## PROVIDED INFORMATION
_ _ _ _ _ _ _

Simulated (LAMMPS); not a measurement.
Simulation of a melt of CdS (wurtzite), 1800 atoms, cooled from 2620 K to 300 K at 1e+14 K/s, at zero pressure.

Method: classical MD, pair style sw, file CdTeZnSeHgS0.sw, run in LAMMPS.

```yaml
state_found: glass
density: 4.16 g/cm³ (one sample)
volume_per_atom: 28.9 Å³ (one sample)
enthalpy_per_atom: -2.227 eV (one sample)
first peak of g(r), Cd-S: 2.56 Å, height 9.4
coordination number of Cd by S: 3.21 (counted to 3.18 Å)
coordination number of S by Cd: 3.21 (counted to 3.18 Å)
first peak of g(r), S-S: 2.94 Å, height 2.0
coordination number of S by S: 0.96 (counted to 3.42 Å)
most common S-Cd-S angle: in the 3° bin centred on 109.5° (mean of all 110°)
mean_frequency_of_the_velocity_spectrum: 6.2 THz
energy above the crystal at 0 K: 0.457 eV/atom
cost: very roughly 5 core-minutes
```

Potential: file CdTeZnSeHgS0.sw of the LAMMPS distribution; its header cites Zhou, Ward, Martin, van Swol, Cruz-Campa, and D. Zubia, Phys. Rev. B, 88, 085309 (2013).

_ _ _ _ _ _ _

## WORK REQUEST
Give an exact copy of all the data shown above.

## RESPONSE AREA
Simulated (LAMMPS); not a measurement.
Simulation of a melt of CdS (wurtzite), 1800 atoms, cooled from 2620 K to 300 K at 1e+14 K/s, at zero pressure.

Method: classical MD, pair style sw, file CdTeZnSeHgS0.sw, run in LAMMPS.

```yaml
state_found: glass
density: 4.16 g/cm³ (one sample)
volume_per_atom: 28.9 Å³ (one sample)
enthalpy_per_atom: -2.227 eV (one sample)
first peak of g(r), Cd-S: 2.56 Å, height 9.4
coordination number of Cd by S: 3.21 (counted to 3.18 Å)
coordination number of S by Cd: 3.21 (counted to 3.18 Å)
first peak of g(r), S-S: 2.94 Å, height 2.0
coordination number of S by S: 0.96 (counted to 3.42 Å)
most common S-Cd-S angle: in the 3° bin centred on 109.5° (mean of all 110°)
mean_frequency_of_the_velocity_spectrum: 6.2 THz
energy above the crystal at 0 K: 0.457 eV/atom
cost: very roughly 5 core-minutes
```

Potential: file CdTeZnSeHgS0.sw of the LAMMPS distribution; its header cites Zhou, Ward, Martin, van Swol, Cruz-Campa, and D. Zubia, Phys. Rev. B, 88, 085309 (2013).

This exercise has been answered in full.